* [Brief] Nothing in the records should differ when they are repeated. Restate them word for word.

=== Section Start ===

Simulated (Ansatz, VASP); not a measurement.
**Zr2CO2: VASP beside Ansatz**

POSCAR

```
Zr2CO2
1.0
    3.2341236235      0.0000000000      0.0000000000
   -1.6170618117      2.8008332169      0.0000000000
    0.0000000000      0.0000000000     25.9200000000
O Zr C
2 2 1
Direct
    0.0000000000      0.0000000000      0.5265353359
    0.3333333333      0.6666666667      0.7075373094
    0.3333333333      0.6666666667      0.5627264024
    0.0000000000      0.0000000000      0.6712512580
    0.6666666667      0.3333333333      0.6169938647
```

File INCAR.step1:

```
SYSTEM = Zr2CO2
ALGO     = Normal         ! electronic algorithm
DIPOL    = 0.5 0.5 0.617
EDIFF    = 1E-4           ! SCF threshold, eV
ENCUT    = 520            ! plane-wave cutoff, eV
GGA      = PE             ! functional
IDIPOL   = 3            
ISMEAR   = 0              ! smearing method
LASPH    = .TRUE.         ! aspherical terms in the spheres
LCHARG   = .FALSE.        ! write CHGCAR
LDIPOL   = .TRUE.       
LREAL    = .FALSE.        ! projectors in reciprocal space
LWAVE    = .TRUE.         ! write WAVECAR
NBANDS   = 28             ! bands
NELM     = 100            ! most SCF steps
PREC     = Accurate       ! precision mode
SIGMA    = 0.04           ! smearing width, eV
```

=== Section End ===

* [Task answer]
Simulated (Ansatz, VASP); not a measurement.
**Zr2CO2: VASP beside Ansatz**

POSCAR

```
Zr2CO2
1.0
    3.2341236235      0.0000000000      0.0000000000
   -1.6170618117      2.8008332169      0.0000000000
    0.0000000000      0.0000000000     25.9200000000
O Zr C
2 2 1
Direct
    0.0000000000      0.0000000000      0.5265353359
    0.3333333333      0.6666666667      0.7075373094
    0.3333333333      0.6666666667      0.5627264024
    0.0000000000      0.0000000000      0.6712512580
    0.6666666667      0.3333333333      0.6169938647
```

File INCAR.step1:

```
SYSTEM = Zr2CO2
ALGO     = Normal         ! electronic algorithm
DIPOL    = 0.5 0.5 0.617
EDIFF    = 1E-4           ! SCF threshold, eV
ENCUT    = 520            ! plane-wave cutoff, eV
GGA      = PE             ! functional
IDIPOL   = 3            
ISMEAR   = 0              ! smearing method
LASPH    = .TRUE.         ! aspherical terms in the spheres
LCHARG   = .FALSE.        ! write CHGCAR
LDIPOL   = .TRUE.       
LREAL    = .FALSE.        ! projectors in reciprocal space
LWAVE    = .TRUE.         ! write WAVECAR
NBANDS   = 28             ! bands
NELM     = 100            ! most SCF steps
PREC     = Accurate       ! precision mode
SIGMA    = 0.04           ! smearing width, eV
```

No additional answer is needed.